— Work request —
Below is a listing. Write out exactly its lines between the one holding "- k-points at the start of the run: 16" and the one holding "6 | 11.66 |", inclusive.

— Source material —
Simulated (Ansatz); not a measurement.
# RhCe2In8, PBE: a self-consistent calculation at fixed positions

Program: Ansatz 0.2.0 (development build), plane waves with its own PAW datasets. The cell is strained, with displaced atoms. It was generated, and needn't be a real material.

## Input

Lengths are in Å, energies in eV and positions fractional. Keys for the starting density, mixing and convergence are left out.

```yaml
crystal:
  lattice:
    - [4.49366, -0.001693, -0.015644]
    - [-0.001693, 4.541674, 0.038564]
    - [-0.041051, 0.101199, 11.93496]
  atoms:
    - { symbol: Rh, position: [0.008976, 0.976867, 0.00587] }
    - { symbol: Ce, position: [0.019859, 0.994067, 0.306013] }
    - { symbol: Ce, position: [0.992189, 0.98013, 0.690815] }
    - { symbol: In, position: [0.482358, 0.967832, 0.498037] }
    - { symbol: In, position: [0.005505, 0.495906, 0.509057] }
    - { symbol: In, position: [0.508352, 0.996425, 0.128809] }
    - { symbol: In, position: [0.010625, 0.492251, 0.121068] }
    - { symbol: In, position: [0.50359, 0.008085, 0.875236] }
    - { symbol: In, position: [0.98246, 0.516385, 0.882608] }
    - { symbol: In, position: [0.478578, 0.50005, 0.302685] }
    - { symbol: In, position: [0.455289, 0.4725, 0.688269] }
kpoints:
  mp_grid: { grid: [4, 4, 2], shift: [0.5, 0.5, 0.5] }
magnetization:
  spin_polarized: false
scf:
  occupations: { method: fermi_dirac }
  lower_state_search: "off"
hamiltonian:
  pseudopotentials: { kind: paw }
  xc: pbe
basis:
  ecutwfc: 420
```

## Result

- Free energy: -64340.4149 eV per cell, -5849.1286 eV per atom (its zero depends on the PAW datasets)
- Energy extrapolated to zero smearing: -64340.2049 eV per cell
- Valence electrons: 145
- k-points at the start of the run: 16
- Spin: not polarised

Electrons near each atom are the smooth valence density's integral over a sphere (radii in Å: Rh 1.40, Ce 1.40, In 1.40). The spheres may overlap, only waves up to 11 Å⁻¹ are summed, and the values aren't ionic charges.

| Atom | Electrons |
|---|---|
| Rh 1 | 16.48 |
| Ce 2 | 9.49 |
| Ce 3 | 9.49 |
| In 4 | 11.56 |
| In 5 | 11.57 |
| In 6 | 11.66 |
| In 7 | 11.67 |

— Worked solution —
- k-points at the start of the run: 16
- Spin: not polarised

Electrons near each atom are the smooth valence density's integral over a sphere (radii in Å: Rh 1.40, Ce 1.40, In 1.40). The spheres may overlap, only waves up to 11 Å⁻¹ are summed, and the values aren't ionic charges.

| Atom | Electrons |
|---|---|
| Rh 1 | 16.48 |
| Ce 2 | 9.49 |
| Ce 3 | 9.49 |
| In 4 | 11.56 |
| In 5 | 11.57 |
| In 6 | 11.66 |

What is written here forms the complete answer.